*** Provided data ***

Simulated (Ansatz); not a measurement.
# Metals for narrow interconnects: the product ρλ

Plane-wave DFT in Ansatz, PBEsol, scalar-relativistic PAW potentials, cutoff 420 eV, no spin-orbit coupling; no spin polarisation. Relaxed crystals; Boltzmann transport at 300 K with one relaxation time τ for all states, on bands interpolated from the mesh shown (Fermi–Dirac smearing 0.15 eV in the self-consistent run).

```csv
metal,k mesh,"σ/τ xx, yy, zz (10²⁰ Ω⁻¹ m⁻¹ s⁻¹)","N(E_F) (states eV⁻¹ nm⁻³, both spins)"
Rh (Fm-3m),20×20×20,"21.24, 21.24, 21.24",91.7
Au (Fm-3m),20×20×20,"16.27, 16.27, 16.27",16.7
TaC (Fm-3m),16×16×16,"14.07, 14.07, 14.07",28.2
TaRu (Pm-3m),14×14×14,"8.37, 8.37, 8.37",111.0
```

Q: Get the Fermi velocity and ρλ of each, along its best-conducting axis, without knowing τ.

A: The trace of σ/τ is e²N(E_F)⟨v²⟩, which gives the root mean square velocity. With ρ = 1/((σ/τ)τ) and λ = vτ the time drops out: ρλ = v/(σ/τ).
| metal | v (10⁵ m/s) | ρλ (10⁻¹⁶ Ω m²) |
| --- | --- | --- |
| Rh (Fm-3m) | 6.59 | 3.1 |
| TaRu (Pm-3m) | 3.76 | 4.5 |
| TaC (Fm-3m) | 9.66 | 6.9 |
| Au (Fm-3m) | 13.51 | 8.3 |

*** End of Provided data ***

— Brief —
Produce a word-for-word copy of all the entries above.

— Written answer —
Simulated (Ansatz); not a measurement.
# Metals for narrow interconnects: the product ρλ

Plane-wave DFT in Ansatz, PBEsol, scalar-relativistic PAW potentials, cutoff 420 eV, no spin-orbit coupling; no spin polarisation. Relaxed crystals; Boltzmann transport at 300 K with one relaxation time τ for all states, on bands interpolated from the mesh shown (Fermi–Dirac smearing 0.15 eV in the self-consistent run).

```csv
metal,k mesh,"σ/τ xx, yy, zz (10²⁰ Ω⁻¹ m⁻¹ s⁻¹)","N(E_F) (states eV⁻¹ nm⁻³, both spins)"
Rh (Fm-3m),20×20×20,"21.24, 21.24, 21.24",91.7
Au (Fm-3m),20×20×20,"16.27, 16.27, 16.27",16.7
TaC (Fm-3m),16×16×16,"14.07, 14.07, 14.07",28.2
TaRu (Pm-3m),14×14×14,"8.37, 8.37, 8.37",111.0
```

Q: Get the Fermi velocity and ρλ of each, along its best-conducting axis, without knowing τ.

A: The trace of σ/τ is e²N(E_F)⟨v²⟩, which gives the root mean square velocity. With ρ = 1/((σ/τ)τ) and λ = vτ the time drops out: ρλ = v/(σ/τ).
| metal | v (10⁵ m/s) | ρλ (10⁻¹⁶ Ω m²) |
| --- | --- | --- |
| Rh (Fm-3m) | 6.59 | 3.1 |
| TaRu (Pm-3m) | 3.76 | 4.5 |
| TaC (Fm-3m) | 9.66 | 6.9 |
| Au (Fm-3m) | 13.51 | 8.3 |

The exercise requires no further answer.